**Exercise**
Every single entry below should be reproduced verbatim.

**Records supplied**
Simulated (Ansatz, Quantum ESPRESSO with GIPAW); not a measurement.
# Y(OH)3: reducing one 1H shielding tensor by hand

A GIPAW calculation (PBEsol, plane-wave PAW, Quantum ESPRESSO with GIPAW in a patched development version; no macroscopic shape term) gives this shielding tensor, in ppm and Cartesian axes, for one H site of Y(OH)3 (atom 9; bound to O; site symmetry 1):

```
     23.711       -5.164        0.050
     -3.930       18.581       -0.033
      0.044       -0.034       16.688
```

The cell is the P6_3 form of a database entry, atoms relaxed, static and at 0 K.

**Response**
Simulated (Ansatz, Quantum ESPRESSO with GIPAW); not a measurement.
# Y(OH)3: reducing one 1H shielding tensor by hand

A GIPAW calculation (PBEsol, plane-wave PAW, Quantum ESPRESSO with GIPAW in a patched development version; no macroscopic shape term) gives this shielding tensor, in ppm and Cartesian axes, for one H site of Y(OH)3 (atom 9; bound to O; site symmetry 1):

```
     23.711       -5.164        0.050
     -3.930       18.581       -0.033
      0.044       -0.034       16.688
```

The cell is the P6_3 form of a database entry, atoms relaxed, static and at 0 K.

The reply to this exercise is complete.